» DATA EXTRACT:

○ ○ ○ ○ ○

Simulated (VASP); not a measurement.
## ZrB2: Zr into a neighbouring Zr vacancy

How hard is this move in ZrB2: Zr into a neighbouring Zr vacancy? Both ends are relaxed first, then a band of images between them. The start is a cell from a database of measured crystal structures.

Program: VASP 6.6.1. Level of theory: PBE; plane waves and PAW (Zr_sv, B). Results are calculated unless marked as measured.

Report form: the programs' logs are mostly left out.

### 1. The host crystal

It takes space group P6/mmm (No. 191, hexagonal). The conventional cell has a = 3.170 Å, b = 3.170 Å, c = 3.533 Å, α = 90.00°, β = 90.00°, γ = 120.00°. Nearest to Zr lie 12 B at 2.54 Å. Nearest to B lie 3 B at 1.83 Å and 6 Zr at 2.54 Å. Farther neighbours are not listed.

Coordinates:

○ ○ ○ ○ ○

» REQUIRED ACTION: Could you copy each line above word for word?

» EXERCISE OUTPUT:
Simulated (VASP); not a measurement.
## ZrB2: Zr into a neighbouring Zr vacancy

How hard is this move in ZrB2: Zr into a neighbouring Zr vacancy? Both ends are relaxed first, then a band of images between them. The start is a cell from a database of measured crystal structures.

Program: VASP 6.6.1. Level of theory: PBE; plane waves and PAW (Zr_sv, B). Results are calculated unless marked as measured.

Report form: the programs' logs are mostly left out.

### 1. The host crystal

It takes space group P6/mmm (No. 191, hexagonal). The conventional cell has a = 3.170 Å, b = 3.170 Å, c = 3.533 Å, α = 90.00°, β = 90.00°, γ = 120.00°. Nearest to Zr lie 12 B at 2.54 Å. Nearest to B lie 3 B at 1.83 Å and 6 Zr at 2.54 Å. Farther neighbours are not listed.

Coordinates:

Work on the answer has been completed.